▶ Exercise
Give back exactly the lines of the material below, starting with the line with "Start from ScCuO₂" and going on through the line with "Method: DFT with".

▶ Source material
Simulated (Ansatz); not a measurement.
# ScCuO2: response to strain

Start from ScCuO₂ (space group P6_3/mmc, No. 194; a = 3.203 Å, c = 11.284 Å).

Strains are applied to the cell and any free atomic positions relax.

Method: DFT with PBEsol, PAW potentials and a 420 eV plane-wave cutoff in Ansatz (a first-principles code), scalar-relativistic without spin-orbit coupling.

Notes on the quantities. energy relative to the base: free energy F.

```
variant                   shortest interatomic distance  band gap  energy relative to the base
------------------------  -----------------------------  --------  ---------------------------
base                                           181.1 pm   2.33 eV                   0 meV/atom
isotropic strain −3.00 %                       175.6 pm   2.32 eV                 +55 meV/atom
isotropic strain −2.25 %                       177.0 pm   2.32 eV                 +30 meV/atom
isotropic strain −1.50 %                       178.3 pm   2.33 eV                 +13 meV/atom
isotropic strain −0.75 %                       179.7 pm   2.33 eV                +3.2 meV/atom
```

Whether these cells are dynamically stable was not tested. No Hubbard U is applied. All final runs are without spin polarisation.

▶ Written solution
Start from ScCuO₂ (space group P6_3/mmc, No. 194; a = 3.203 Å, c = 11.284 Å).

Strains are applied to the cell and any free atomic positions relax.

Method: DFT with PBEsol, PAW potentials and a 420 eV plane-wave cutoff in Ansatz (a first-principles code), scalar-relativistic without spin-orbit coupling.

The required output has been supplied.